**SUPPLIED ENTRIES:**
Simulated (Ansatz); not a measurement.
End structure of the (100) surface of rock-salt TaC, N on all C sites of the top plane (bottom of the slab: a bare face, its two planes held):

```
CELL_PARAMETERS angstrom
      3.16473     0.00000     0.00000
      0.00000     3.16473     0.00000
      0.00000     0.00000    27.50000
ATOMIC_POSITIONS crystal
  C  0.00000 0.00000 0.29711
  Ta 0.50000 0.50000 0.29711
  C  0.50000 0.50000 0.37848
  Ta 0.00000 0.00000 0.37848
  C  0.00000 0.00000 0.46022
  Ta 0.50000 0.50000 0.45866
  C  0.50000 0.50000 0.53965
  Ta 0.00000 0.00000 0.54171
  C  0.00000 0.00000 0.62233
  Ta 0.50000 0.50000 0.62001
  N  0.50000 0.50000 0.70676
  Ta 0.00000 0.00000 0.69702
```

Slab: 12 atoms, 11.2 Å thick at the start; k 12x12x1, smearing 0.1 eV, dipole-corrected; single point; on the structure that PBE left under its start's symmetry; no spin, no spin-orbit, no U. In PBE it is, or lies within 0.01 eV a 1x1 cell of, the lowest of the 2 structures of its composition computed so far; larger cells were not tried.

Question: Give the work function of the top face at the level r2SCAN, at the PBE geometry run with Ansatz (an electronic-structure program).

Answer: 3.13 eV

**WORK ORDER:** Write out, unaltered, the lines from the opening of the listing through the line that includes "Question: Give the".

**TASK OUTPUT:**
Simulated (Ansatz); not a measurement.
End structure of the (100) surface of rock-salt TaC, N on all C sites of the top plane (bottom of the slab: a bare face, its two planes held):

```
CELL_PARAMETERS angstrom
      3.16473     0.00000     0.00000
      0.00000     3.16473     0.00000
      0.00000     0.00000    27.50000
ATOMIC_POSITIONS crystal
  C  0.00000 0.00000 0.29711
  Ta 0.50000 0.50000 0.29711
  C  0.50000 0.50000 0.37848
  Ta 0.00000 0.00000 0.37848
  C  0.00000 0.00000 0.46022
  Ta 0.50000 0.50000 0.45866
  C  0.50000 0.50000 0.53965
  Ta 0.00000 0.00000 0.54171
  C  0.00000 0.00000 0.62233
  Ta 0.50000 0.50000 0.62001
  N  0.50000 0.50000 0.70676
  Ta 0.00000 0.00000 0.69702
```

Slab: 12 atoms, 11.2 Å thick at the start; k 12x12x1, smearing 0.1 eV, dipole-corrected; single point; on the structure that PBE left under its start's symmetry; no spin, no spin-orbit, no U. In PBE it is, or lies within 0.01 eV a 1x1 cell of, the lowest of the 2 structures of its composition computed so far; larger cells were not tried.

Question: Give the work function of the top face at the level r2SCAN, at the PBE geometry run with Ansatz (an electronic-structure program).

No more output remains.